━━━━━ Provided data ━━━━━
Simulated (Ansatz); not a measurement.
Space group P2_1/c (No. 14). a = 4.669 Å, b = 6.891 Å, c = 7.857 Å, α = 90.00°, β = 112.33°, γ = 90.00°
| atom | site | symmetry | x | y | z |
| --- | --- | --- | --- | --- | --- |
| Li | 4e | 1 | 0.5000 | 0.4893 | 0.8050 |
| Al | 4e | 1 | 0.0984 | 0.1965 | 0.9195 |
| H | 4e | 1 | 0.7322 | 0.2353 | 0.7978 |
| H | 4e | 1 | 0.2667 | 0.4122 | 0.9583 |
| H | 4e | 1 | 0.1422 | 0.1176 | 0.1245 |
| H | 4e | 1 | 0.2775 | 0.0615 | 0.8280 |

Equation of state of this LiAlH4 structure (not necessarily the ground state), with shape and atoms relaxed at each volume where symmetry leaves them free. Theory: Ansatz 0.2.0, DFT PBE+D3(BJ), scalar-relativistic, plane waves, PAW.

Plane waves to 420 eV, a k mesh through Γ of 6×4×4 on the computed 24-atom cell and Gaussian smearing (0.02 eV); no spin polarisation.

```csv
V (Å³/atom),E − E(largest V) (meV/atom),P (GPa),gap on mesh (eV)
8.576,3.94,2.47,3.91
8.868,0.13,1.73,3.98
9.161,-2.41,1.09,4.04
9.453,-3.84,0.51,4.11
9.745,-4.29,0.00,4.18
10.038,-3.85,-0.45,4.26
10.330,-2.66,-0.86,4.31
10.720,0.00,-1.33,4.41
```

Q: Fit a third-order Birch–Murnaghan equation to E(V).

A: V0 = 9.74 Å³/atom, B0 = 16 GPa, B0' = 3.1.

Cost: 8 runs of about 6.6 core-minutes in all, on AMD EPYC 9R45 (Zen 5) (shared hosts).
━━━━━

◆ **Assigned task**:
What you return must be an exact retyping of the lines above starting at the line with "0.1965 | 0.9195 |" and ending at the line with "0.0615 | 0.8280 |", and nothing besides.

◆ **Solution**:
| Al | 4e | 1 | 0.0984 | 0.1965 | 0.9195 |
| H | 4e | 1 | 0.7322 | 0.2353 | 0.7978 |
| H | 4e | 1 | 0.2667 | 0.4122 | 0.9583 |
| H | 4e | 1 | 0.1422 | 0.1176 | 0.1245 |
| H | 4e | 1 | 0.2775 | 0.0615 | 0.8280 |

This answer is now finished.